DATA SECTION =
——

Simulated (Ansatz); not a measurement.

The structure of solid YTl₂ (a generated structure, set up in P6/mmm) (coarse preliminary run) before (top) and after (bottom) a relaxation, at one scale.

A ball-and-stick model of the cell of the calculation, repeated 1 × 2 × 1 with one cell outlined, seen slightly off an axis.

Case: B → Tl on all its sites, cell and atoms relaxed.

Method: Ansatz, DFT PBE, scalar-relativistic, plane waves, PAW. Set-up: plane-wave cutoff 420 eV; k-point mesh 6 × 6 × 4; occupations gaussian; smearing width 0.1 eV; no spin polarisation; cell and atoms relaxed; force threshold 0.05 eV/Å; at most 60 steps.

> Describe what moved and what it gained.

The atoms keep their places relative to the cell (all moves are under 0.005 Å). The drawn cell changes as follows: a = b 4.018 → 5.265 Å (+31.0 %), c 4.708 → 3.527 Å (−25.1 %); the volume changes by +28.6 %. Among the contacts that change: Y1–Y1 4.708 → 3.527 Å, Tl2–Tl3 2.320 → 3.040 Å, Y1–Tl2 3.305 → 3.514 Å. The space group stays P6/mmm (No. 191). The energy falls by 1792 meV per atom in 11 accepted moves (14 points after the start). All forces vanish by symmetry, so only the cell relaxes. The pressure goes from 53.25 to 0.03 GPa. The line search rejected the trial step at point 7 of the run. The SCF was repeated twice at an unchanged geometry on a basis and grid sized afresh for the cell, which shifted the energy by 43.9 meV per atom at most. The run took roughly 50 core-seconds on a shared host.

——

REQUIREMENT =
In the listing above, locate the line containing "The structure of" and the line containing "what it gained.", then transcribe both and every line between them verbatim.

EXERCISE RESPONSE =
The structure of solid YTl₂ (a generated structure, set up in P6/mmm) (coarse preliminary run) before (top) and after (bottom) a relaxation, at one scale.

A ball-and-stick model of the cell of the calculation, repeated 1 × 2 × 1 with one cell outlined, seen slightly off an axis.

Case: B → Tl on all its sites, cell and atoms relaxed.

Method: Ansatz, DFT PBE, scalar-relativistic, plane waves, PAW. Set-up: plane-wave cutoff 420 eV; k-point mesh 6 × 6 × 4; occupations gaussian; smearing width 0.1 eV; no spin polarisation; cell and atoms relaxed; force threshold 0.05 eV/Å; at most 60 steps.

> Describe what moved and what it gained.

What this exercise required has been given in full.